[Dataset excerpts]
════════════════════

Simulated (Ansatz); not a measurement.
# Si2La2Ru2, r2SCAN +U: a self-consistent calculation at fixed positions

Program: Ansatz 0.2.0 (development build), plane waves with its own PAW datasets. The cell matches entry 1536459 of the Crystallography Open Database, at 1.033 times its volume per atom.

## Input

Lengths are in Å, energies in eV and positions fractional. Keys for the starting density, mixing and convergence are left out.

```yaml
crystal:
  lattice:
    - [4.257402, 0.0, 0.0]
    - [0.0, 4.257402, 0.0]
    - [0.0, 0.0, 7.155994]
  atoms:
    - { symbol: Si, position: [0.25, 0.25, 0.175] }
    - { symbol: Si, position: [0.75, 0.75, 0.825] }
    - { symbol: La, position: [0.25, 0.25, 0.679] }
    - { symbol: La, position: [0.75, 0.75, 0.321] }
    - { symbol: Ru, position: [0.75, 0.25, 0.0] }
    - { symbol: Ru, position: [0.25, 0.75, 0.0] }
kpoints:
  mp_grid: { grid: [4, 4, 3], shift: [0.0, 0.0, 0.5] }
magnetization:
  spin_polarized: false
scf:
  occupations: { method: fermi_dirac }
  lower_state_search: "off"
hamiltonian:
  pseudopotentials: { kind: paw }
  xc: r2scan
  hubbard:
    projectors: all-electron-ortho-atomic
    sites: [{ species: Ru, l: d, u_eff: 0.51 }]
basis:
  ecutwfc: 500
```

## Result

════════════════════

[Work order] So that nothing is lost, please reproduce each entry exactly as written.

[Written answer]
Simulated (Ansatz); not a measurement.
# Si2La2Ru2, r2SCAN +U: a self-consistent calculation at fixed positions

Program: Ansatz 0.2.0 (development build), plane waves with its own PAW datasets. The cell matches entry 1536459 of the Crystallography Open Database, at 1.033 times its volume per atom.

## Input

Lengths are in Å, energies in eV and positions fractional. Keys for the starting density, mixing and convergence are left out.

```yaml
crystal:
  lattice:
    - [4.257402, 0.0, 0.0]
    - [0.0, 4.257402, 0.0]
    - [0.0, 0.0, 7.155994]
  atoms:
    - { symbol: Si, position: [0.25, 0.25, 0.175] }
    - { symbol: Si, position: [0.75, 0.75, 0.825] }
    - { symbol: La, position: [0.25, 0.25, 0.679] }
    - { symbol: La, position: [0.75, 0.75, 0.321] }
    - { symbol: Ru, position: [0.75, 0.25, 0.0] }
    - { symbol: Ru, position: [0.25, 0.75, 0.0] }
kpoints:
  mp_grid: { grid: [4, 4, 3], shift: [0.0, 0.0, 0.5] }
magnetization:
  spin_polarized: false
scf:
  occupations: { method: fermi_dirac }
  lower_state_search: "off"
hamiltonian:
  pseudopotentials: { kind: paw }
  xc: r2scan
  hubbard:
    projectors: all-electron-ortho-atomic
    sites: [{ species: Ru, l: d, u_eff: 0.51 }]
basis:
  ecutwfc: 500
```

## Result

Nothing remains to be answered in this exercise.